**ASSIGNED TASK**
Below are several records. Retype exactly those lines running from the one with "110 | 0.38821 |" through the one with "119 | 0.64106 |", end lines included, and no others.

**INFORMATION SHOWN**
*** Block opens ***
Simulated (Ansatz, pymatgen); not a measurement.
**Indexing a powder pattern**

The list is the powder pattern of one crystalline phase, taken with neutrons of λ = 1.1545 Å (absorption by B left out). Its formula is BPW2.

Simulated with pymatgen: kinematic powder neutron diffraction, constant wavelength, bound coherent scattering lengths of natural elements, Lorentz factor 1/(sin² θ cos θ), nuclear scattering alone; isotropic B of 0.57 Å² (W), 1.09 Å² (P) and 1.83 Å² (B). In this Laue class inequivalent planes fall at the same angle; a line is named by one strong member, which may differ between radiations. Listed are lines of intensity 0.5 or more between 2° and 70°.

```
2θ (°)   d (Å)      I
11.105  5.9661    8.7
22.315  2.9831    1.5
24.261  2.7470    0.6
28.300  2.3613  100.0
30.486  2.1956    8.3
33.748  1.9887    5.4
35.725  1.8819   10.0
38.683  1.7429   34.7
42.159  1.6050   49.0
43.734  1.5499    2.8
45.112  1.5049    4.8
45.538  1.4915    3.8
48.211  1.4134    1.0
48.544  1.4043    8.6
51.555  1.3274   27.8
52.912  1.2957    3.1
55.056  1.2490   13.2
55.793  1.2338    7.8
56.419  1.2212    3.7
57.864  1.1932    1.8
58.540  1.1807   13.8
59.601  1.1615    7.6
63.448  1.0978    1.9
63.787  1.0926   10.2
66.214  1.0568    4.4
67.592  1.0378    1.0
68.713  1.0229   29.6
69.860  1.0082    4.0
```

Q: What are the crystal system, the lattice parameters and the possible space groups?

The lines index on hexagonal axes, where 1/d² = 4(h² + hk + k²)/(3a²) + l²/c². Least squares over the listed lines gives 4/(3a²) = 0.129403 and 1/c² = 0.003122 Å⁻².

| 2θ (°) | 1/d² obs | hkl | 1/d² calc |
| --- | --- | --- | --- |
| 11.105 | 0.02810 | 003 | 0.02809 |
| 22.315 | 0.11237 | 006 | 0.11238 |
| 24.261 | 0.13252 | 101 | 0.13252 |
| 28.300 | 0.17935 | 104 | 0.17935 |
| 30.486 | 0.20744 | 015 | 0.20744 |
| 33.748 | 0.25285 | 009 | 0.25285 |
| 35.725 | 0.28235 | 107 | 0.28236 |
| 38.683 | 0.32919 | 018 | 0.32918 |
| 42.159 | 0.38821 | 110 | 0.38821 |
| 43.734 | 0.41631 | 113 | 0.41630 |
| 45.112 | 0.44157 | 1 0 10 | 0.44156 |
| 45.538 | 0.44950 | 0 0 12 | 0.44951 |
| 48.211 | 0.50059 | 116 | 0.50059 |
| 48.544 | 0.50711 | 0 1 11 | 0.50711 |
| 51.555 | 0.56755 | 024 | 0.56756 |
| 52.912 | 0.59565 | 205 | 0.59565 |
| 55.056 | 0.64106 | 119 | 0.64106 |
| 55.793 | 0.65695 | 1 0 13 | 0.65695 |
*** Block closes ***

**RESULT**
| 42.159 | 0.38821 | 110 | 0.38821 |
| 43.734 | 0.41631 | 113 | 0.41630 |
| 45.112 | 0.44157 | 1 0 10 | 0.44156 |
| 45.538 | 0.44950 | 0 0 12 | 0.44951 |
| 48.211 | 0.50059 | 116 | 0.50059 |
| 48.544 | 0.50711 | 0 1 11 | 0.50711 |
| 51.555 | 0.56755 | 024 | 0.56756 |
| 52.912 | 0.59565 | 205 | 0.59565 |
| 55.056 | 0.64106 | 119 | 0.64106 |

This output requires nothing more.